-*-*-

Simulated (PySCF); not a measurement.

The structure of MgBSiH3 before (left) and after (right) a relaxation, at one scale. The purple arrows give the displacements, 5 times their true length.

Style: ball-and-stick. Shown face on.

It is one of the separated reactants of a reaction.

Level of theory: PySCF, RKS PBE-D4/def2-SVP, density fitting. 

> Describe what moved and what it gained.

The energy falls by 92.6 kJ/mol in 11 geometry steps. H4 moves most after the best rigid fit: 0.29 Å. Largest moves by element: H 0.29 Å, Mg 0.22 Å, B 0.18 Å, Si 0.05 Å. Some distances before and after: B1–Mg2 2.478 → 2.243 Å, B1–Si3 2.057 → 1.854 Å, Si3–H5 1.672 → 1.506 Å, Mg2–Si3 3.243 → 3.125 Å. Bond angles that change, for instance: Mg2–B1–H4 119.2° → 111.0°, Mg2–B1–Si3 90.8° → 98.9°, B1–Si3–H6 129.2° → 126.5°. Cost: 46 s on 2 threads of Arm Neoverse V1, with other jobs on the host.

-*-*-

**Exercise:**
Write out every line of the records exactly.

**Response box:**
Simulated (PySCF); not a measurement.

The structure of MgBSiH3 before (left) and after (right) a relaxation, at one scale. The purple arrows give the displacements, 5 times their true length.

Style: ball-and-stick. Shown face on.

It is one of the separated reactants of a reaction.

Level of theory: PySCF, RKS PBE-D4/def2-SVP, density fitting. 

> Describe what moved and what it gained.

The energy falls by 92.6 kJ/mol in 11 geometry steps. H4 moves most after the best rigid fit: 0.29 Å. Largest moves by element: H 0.29 Å, Mg 0.22 Å, B 0.18 Å, Si 0.05 Å. Some distances before and after: B1–Mg2 2.478 → 2.243 Å, B1–Si3 2.057 → 1.854 Å, Si3–H5 1.672 → 1.506 Å, Mg2–Si3 3.243 → 3.125 Å. Bond angles that change, for instance: Mg2–B1–H4 119.2° → 111.0°, Mg2–B1–Si3 90.8° → 98.9°, B1–Si3–H6 129.2° → 126.5°. Cost: 46 s on 2 threads of Arm Neoverse V1, with other jobs on the host.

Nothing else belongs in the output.